_Work order:_ Copy exactly the lines from the first line of the records below through the line containing "to its phonons**", including both, and nothing else.

==============================
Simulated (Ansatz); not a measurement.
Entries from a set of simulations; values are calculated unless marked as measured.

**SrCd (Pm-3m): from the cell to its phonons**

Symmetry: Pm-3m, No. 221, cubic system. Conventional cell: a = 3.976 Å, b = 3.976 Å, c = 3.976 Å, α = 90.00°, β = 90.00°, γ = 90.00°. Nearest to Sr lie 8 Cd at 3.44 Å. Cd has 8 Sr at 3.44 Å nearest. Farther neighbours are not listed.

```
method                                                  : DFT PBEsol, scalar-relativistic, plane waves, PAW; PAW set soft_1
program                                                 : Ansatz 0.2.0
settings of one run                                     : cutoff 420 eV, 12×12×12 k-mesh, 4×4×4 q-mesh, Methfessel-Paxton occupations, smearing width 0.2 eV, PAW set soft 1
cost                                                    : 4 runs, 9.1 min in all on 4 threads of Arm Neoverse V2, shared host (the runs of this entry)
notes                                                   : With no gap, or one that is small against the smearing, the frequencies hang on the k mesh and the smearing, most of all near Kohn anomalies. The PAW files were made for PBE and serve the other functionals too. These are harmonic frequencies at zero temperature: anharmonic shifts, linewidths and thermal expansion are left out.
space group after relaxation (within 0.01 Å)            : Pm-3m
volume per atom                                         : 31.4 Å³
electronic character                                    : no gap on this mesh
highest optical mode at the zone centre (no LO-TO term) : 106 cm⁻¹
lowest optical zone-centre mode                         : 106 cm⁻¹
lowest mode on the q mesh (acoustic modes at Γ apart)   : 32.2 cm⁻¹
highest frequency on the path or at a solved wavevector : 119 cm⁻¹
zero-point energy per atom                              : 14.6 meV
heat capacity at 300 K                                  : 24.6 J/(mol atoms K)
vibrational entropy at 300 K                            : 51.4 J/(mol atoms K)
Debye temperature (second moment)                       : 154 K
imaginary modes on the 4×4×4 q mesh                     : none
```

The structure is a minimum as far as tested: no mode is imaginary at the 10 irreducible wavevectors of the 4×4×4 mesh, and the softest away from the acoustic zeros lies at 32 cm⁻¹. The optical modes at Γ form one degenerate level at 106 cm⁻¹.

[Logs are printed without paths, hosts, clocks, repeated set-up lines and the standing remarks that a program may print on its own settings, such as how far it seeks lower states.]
==============================

_Answer box:_
Simulated (Ansatz); not a measurement.
Entries from a set of simulations; values are calculated unless marked as measured.

**SrCd (Pm-3m): from the cell to its phonons**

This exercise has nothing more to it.